[Start of section]
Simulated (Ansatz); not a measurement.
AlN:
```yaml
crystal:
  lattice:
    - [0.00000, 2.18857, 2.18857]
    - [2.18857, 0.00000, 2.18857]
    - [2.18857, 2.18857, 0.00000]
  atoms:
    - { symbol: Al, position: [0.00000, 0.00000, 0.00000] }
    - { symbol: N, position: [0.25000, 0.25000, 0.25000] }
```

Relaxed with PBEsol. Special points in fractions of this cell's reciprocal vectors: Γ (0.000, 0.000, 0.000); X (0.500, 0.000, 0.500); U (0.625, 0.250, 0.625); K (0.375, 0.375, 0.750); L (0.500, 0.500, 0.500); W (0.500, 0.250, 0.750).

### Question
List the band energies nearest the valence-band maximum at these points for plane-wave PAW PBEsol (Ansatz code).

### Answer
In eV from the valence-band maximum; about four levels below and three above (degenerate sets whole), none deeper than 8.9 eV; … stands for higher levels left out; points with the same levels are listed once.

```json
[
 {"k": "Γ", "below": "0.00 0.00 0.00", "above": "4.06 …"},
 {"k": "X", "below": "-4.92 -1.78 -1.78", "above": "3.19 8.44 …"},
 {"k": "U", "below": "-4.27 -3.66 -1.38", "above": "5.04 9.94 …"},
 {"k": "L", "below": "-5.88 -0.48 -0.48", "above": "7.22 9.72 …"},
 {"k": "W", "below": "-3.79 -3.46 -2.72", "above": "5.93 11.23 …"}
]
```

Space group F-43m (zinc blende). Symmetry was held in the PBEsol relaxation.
[End of section]

## WORK INSTRUCTION
For this exercise, transcribe the whole listing verbatim.

## WRITTEN SOLUTION
Simulated (Ansatz); not a measurement.
AlN:
```yaml
crystal:
  lattice:
    - [0.00000, 2.18857, 2.18857]
    - [2.18857, 0.00000, 2.18857]
    - [2.18857, 2.18857, 0.00000]
  atoms:
    - { symbol: Al, position: [0.00000, 0.00000, 0.00000] }
    - { symbol: N, position: [0.25000, 0.25000, 0.25000] }
```

Relaxed with PBEsol. Special points in fractions of this cell's reciprocal vectors: Γ (0.000, 0.000, 0.000); X (0.500, 0.000, 0.500); U (0.625, 0.250, 0.625); K (0.375, 0.375, 0.750); L (0.500, 0.500, 0.500); W (0.500, 0.250, 0.750).

### Question
List the band energies nearest the valence-band maximum at these points for plane-wave PAW PBEsol (Ansatz code).

### Answer
In eV from the valence-band maximum; about four levels below and three above (degenerate sets whole), none deeper than 8.9 eV; … stands for higher levels left out; points with the same levels are listed once.

```json
[
 {"k": "Γ", "below": "0.00 0.00 0.00", "above": "4.06 …"},
 {"k": "X", "below": "-4.92 -1.78 -1.78", "above": "3.19 8.44 …"},
 {"k": "U", "below": "-4.27 -3.66 -1.38", "above": "5.04 9.94 …"},
 {"k": "L", "below": "-5.88 -0.48 -0.48", "above": "7.22 9.72 …"},
 {"k": "W", "below": "-3.79 -3.46 -2.72", "above": "5.93 11.23 …"}
]
```

Space group F-43m (zinc blende). Symmetry was held in the PBEsol relaxation.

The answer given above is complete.